> [Data section]:
<<<<
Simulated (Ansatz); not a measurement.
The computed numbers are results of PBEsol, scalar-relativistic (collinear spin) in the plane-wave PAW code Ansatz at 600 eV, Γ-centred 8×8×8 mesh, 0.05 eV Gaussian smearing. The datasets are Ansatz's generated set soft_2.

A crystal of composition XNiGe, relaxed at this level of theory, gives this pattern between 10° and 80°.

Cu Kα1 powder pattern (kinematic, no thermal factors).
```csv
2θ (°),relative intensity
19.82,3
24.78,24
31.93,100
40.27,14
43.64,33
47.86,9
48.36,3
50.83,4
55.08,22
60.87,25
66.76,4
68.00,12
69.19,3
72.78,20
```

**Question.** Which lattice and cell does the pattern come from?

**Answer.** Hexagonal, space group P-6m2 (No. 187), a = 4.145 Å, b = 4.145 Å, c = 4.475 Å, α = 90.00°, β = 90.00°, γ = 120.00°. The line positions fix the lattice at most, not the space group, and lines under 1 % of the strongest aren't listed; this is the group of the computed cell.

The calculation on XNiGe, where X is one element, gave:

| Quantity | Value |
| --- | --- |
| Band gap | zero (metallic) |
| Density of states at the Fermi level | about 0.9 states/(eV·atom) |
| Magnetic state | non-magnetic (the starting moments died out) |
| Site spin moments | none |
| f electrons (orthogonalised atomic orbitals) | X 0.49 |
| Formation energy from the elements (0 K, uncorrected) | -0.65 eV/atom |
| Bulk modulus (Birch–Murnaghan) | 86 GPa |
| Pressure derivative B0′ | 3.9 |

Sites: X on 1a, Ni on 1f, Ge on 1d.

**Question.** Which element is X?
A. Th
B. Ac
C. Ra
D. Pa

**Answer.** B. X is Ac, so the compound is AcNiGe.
>>>>

> [Work task]: Transcribe, in full, each record that appears above.

> [Expected answer]:
Simulated (Ansatz); not a measurement.
The computed numbers are results of PBEsol, scalar-relativistic (collinear spin) in the plane-wave PAW code Ansatz at 600 eV, Γ-centred 8×8×8 mesh, 0.05 eV Gaussian smearing. The datasets are Ansatz's generated set soft_2.

A crystal of composition XNiGe, relaxed at this level of theory, gives this pattern between 10° and 80°.

Cu Kα1 powder pattern (kinematic, no thermal factors).
```csv
2θ (°),relative intensity
19.82,3
24.78,24
31.93,100
40.27,14
43.64,33
47.86,9
48.36,3
50.83,4
55.08,22
60.87,25
66.76,4
68.00,12
69.19,3
72.78,20
```

**Question.** Which lattice and cell does the pattern come from?

**Answer.** Hexagonal, space group P-6m2 (No. 187), a = 4.145 Å, b = 4.145 Å, c = 4.475 Å, α = 90.00°, β = 90.00°, γ = 120.00°. The line positions fix the lattice at most, not the space group, and lines under 1 % of the strongest aren't listed; this is the group of the computed cell.

The calculation on XNiGe, where X is one element, gave:

| Quantity | Value |
| --- | --- |
| Band gap | zero (metallic) |
| Density of states at the Fermi level | about 0.9 states/(eV·atom) |
| Magnetic state | non-magnetic (the starting moments died out) |
| Site spin moments | none |
| f electrons (orthogonalised atomic orbitals) | X 0.49 |
| Formation energy from the elements (0 K, uncorrected) | -0.65 eV/atom |
| Bulk modulus (Birch–Murnaghan) | 86 GPa |
| Pressure derivative B0′ | 3.9 |

Sites: X on 1a, Ni on 1f, Ge on 1d.

**Question.** Which element is X?
A. Th
B. Ac
C. Ra
D. Pa

**Answer.** B. X is Ac, so the compound is AcNiGe.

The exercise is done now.